## [TASK ITEM]
Using the listing below, set down each line from the line containing "Method: Ansatz, DFT" through the line containing "Formation energies are", both ends included, exactly and with nothing added.

## [INFORMATION SHOWN]
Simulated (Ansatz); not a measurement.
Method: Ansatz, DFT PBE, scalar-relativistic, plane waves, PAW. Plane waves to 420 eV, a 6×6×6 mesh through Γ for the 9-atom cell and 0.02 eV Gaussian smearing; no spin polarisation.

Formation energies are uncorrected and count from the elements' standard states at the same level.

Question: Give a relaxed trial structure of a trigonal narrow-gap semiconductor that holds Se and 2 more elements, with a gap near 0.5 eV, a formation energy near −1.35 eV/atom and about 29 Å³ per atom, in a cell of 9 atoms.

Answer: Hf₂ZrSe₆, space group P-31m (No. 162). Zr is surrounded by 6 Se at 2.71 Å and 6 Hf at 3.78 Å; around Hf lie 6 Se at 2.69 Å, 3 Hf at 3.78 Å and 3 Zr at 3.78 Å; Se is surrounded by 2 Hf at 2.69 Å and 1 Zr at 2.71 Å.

## [ANSWER BOX]
Method: Ansatz, DFT PBE, scalar-relativistic, plane waves, PAW. Plane waves to 420 eV, a 6×6×6 mesh through Γ for the 9-atom cell and 0.02 eV Gaussian smearing; no spin polarisation.

Formation energies are uncorrected and count from the elements' standard states at the same level.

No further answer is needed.